Write the data out again, matching every line exactly.

'''
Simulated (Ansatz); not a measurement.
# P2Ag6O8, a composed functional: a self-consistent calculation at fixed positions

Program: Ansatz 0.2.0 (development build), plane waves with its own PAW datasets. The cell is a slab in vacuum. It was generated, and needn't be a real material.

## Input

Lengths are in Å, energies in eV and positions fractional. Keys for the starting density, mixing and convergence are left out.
'''

# Exercise answer
Simulated (Ansatz); not a measurement.
# P2Ag6O8, a composed functional: a self-consistent calculation at fixed positions

Program: Ansatz 0.2.0 (development build), plane waves with its own PAW datasets. The cell is a slab in vacuum. It was generated, and needn't be a real material.

## Input

Lengths are in Å, energies in eV and positions fractional. Keys for the starting density, mixing and convergence are left out.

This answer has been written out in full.